◆ Work request: Quote, with no changes, the lines that run from the top of the material to the line with "# Br2Li2O4H8, r2SCAN: a", both included.

◆ Information supplied:
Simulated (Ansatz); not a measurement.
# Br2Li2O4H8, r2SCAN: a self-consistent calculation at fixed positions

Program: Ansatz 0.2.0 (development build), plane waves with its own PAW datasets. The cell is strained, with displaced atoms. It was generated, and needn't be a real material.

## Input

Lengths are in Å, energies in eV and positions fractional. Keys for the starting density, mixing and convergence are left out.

◆ Answer area:
Simulated (Ansatz); not a measurement.
# Br2Li2O4H8, r2SCAN: a self-consistent calculation at fixed positions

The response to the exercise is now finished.